-- Exercise --
Copy out, exactly, the first line of the entries below and every line after it through the one containing "# ScPdO2 (infinite".

[[ Data section, beginning ]]
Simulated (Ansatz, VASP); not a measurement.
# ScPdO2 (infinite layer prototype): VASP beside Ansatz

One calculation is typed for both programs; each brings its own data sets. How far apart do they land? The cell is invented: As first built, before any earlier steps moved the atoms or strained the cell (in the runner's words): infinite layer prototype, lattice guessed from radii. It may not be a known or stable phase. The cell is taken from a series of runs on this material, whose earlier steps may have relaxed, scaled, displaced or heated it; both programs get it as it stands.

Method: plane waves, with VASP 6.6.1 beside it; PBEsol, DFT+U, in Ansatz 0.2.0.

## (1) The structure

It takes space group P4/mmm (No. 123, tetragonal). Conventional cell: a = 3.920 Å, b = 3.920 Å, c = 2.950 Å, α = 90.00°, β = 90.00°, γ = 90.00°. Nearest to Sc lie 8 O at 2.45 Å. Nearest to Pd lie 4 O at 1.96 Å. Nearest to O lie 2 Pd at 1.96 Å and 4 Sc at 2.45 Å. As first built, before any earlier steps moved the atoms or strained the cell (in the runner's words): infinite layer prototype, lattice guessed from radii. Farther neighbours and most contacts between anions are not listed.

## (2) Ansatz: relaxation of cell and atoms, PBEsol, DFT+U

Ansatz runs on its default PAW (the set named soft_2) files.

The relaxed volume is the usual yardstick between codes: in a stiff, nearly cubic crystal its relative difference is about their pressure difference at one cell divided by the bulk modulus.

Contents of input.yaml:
[[ Data section, end ]]

-- Answer section --
Simulated (Ansatz, VASP); not a measurement.
# ScPdO2 (infinite layer prototype): VASP beside Ansatz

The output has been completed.